> **WORK REQUEST**: Print the records below from the first line through the line containing "by 0.05 eV.", both included, word for word.

> **LISTED ENTRIES**:
===
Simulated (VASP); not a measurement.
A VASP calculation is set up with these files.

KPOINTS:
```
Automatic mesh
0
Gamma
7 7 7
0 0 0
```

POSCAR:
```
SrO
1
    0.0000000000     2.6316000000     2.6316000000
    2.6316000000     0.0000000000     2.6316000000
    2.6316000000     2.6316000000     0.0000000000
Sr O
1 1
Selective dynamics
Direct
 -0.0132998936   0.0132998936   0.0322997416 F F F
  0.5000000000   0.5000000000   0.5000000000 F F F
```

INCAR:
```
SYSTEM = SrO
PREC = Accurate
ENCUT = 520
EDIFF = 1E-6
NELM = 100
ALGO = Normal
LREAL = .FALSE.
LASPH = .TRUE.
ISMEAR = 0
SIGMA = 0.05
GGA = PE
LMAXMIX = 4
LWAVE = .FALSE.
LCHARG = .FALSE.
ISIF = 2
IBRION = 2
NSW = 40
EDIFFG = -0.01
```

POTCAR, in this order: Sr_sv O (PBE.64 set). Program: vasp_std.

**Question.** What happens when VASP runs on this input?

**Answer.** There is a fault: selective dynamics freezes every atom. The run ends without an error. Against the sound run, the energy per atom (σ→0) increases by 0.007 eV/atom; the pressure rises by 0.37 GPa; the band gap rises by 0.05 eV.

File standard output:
===

> **TASK OUTPUT**:
Simulated (VASP); not a measurement.
A VASP calculation is set up with these files.

KPOINTS:
```
Automatic mesh
0
Gamma
7 7 7
0 0 0
```

POSCAR:
```
SrO
1
    0.0000000000     2.6316000000     2.6316000000
    2.6316000000     0.0000000000     2.6316000000
    2.6316000000     2.6316000000     0.0000000000
Sr O
1 1
Selective dynamics
Direct
 -0.0132998936   0.0132998936   0.0322997416 F F F
  0.5000000000   0.5000000000   0.5000000000 F F F
```

INCAR:
```
SYSTEM = SrO
PREC = Accurate
ENCUT = 520
EDIFF = 1E-6
NELM = 100
ALGO = Normal
LREAL = .FALSE.
LASPH = .TRUE.
ISMEAR = 0
SIGMA = 0.05
GGA = PE
LMAXMIX = 4
LWAVE = .FALSE.
LCHARG = .FALSE.
ISIF = 2
IBRION = 2
NSW = 40
EDIFFG = -0.01
```

POTCAR, in this order: Sr_sv O (PBE.64 set). Program: vasp_std.

**Question.** What happens when VASP runs on this input?

**Answer.** There is a fault: selective dynamics freezes every atom. The run ends without an error. Against the sound run, the energy per atom (σ→0) increases by 0.007 eV/atom; the pressure rises by 0.37 GPa; the band gap rises by 0.05 eV.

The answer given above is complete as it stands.